*** Opening of Records supplied ***

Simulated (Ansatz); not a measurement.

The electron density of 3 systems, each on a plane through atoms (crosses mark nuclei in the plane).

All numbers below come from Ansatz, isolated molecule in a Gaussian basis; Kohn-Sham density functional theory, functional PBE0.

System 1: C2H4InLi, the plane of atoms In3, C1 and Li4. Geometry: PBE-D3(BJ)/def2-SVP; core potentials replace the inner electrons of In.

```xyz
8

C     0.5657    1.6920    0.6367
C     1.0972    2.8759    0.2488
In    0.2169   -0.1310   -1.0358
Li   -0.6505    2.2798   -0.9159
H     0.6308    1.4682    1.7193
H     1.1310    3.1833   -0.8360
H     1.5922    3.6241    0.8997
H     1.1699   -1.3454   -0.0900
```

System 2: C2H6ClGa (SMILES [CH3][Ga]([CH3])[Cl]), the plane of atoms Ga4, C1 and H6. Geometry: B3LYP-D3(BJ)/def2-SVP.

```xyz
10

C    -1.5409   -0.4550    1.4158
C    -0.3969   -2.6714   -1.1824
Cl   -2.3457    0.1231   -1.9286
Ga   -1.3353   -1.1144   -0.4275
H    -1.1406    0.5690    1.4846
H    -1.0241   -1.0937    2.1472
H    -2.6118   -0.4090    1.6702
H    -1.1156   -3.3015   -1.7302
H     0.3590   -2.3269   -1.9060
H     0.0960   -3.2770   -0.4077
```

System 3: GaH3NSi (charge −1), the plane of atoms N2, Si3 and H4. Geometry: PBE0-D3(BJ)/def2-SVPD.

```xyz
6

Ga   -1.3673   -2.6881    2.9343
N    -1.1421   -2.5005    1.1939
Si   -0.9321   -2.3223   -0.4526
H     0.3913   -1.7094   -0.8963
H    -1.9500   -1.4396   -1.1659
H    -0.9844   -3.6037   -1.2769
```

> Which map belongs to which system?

*** Close of Records supplied ***

→ **Assignment**: Up to and including the line that contains "System 3: GaH3NSi", restate word for word every line of the entries, starting from the first.

→ **Expected answer**:
Simulated (Ansatz); not a measurement.

The electron density of 3 systems, each on a plane through atoms (crosses mark nuclei in the plane).

All numbers below come from Ansatz, isolated molecule in a Gaussian basis; Kohn-Sham density functional theory, functional PBE0.

System 1: C2H4InLi, the plane of atoms In3, C1 and Li4. Geometry: PBE-D3(BJ)/def2-SVP; core potentials replace the inner electrons of In.

```xyz
8

C     0.5657    1.6920    0.6367
C     1.0972    2.8759    0.2488
In    0.2169   -0.1310   -1.0358
Li   -0.6505    2.2798   -0.9159
H     0.6308    1.4682    1.7193
H     1.1310    3.1833   -0.8360
H     1.5922    3.6241    0.8997
H     1.1699   -1.3454   -0.0900
```

System 2: C2H6ClGa (SMILES [CH3][Ga]([CH3])[Cl]), the plane of atoms Ga4, C1 and H6. Geometry: B3LYP-D3(BJ)/def2-SVP.

```xyz
10

C    -1.5409   -0.4550    1.4158
C    -0.3969   -2.6714   -1.1824
Cl   -2.3457    0.1231   -1.9286
Ga   -1.3353   -1.1144   -0.4275
H    -1.1406    0.5690    1.4846
H    -1.0241   -1.0937    2.1472
H    -2.6118   -0.4090    1.6702
H    -1.1156   -3.3015   -1.7302
H     0.3590   -2.3269   -1.9060
H     0.0960   -3.2770   -0.4077
```

System 3: GaH3NSi (charge −1), the plane of atoms N2, Si3 and H4. Geometry: PBE0-D3(BJ)/def2-SVPD.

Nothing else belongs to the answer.